> Entries supplied
*** Block opens ***

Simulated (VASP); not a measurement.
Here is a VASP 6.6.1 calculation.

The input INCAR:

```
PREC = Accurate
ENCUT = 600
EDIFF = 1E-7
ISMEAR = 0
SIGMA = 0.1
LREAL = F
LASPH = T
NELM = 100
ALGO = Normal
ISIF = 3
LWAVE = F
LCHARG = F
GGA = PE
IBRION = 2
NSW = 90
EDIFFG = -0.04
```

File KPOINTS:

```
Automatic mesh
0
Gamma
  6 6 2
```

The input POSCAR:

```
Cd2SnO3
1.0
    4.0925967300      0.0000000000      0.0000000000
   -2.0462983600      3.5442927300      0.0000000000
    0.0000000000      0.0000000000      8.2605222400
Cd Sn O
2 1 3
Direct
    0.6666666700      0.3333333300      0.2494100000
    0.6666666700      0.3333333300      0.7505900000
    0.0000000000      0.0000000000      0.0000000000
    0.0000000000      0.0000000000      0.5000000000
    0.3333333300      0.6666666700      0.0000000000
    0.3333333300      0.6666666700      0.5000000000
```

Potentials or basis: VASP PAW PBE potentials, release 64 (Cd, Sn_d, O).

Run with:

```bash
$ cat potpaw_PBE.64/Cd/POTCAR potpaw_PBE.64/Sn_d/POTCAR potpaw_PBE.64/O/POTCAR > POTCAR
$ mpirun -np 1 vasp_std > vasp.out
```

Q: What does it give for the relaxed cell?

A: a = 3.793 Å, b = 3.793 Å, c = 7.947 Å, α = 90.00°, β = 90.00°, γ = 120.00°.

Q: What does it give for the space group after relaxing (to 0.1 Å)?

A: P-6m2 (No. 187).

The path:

*** Block closes ***

Give back the entries above exactly as they are, from their first line through the line that contains "A: P-6m2 (No. 187).", both included, with nothing else.

Simulated (VASP); not a measurement.
Here is a VASP 6.6.1 calculation.

The input INCAR:

```
PREC = Accurate
ENCUT = 600
EDIFF = 1E-7
ISMEAR = 0
SIGMA = 0.1
LREAL = F
LASPH = T
NELM = 100
ALGO = Normal
ISIF = 3
LWAVE = F
LCHARG = F
GGA = PE
IBRION = 2
NSW = 90
EDIFFG = -0.04
```

File KPOINTS:

```
Automatic mesh
0
Gamma
  6 6 2
```

The input POSCAR:

```
Cd2SnO3
1.0
    4.0925967300      0.0000000000      0.0000000000
   -2.0462983600      3.5442927300      0.0000000000
    0.0000000000      0.0000000000      8.2605222400
Cd Sn O
2 1 3
Direct
    0.6666666700      0.3333333300      0.2494100000
    0.6666666700      0.3333333300      0.7505900000
    0.0000000000      0.0000000000      0.0000000000
    0.0000000000      0.0000000000      0.5000000000
    0.3333333300      0.6666666700      0.0000000000
    0.3333333300      0.6666666700      0.5000000000
```

Potentials or basis: VASP PAW PBE potentials, release 64 (Cd, Sn_d, O).

Run with:

```bash
$ cat potpaw_PBE.64/Cd/POTCAR potpaw_PBE.64/Sn_d/POTCAR potpaw_PBE.64/O/POTCAR > POTCAR
$ mpirun -np 1 vasp_std > vasp.out
```

Q: What does it give for the relaxed cell?

A: a = 3.793 Å, b = 3.793 Å, c = 7.947 Å, α = 90.00°, β = 90.00°, γ = 120.00°.

Q: What does it give for the space group after relaxing (to 0.1 Å)?

A: P-6m2 (No. 187).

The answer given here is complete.